Assigned task:
Only the lines from the opening of the material through the one containing "# SbMn2Na3O6, PBE: a" should be reproduced, each exactly as it stands.

Extracted data:

== Segment start ==

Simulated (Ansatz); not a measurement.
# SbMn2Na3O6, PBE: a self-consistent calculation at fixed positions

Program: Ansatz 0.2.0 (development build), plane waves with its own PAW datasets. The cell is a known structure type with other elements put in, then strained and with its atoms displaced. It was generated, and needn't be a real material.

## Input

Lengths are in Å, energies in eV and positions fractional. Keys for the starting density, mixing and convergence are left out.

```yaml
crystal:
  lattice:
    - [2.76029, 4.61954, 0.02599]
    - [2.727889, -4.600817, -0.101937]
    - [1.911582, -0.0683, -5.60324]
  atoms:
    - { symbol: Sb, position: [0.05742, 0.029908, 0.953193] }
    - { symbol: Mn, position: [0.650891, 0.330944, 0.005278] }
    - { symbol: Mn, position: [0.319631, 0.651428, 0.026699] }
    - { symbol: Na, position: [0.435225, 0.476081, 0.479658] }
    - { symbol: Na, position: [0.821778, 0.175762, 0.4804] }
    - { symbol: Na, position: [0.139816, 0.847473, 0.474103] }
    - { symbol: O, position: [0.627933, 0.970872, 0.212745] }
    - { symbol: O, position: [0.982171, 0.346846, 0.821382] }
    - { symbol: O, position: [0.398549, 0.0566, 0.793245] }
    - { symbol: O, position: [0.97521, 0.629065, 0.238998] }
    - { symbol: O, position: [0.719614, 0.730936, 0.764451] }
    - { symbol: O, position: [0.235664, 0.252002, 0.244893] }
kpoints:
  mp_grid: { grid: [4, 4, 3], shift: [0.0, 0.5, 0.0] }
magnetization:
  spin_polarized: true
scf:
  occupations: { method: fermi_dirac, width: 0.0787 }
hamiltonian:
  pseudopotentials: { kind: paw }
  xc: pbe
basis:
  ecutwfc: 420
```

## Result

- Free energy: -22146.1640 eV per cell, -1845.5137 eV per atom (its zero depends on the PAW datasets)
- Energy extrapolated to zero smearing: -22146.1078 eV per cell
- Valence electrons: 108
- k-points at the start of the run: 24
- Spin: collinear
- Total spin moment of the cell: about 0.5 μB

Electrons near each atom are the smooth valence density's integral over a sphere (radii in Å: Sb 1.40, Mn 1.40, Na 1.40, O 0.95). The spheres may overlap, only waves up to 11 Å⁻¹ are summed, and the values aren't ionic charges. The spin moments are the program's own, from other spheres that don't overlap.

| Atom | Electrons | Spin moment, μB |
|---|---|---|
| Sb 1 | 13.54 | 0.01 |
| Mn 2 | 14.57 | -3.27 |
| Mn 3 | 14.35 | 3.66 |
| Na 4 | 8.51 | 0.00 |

== Segment end ==

Task result:
Simulated (Ansatz); not a measurement.
# SbMn2Na3O6, PBE: a self-consistent calculation at fixed positions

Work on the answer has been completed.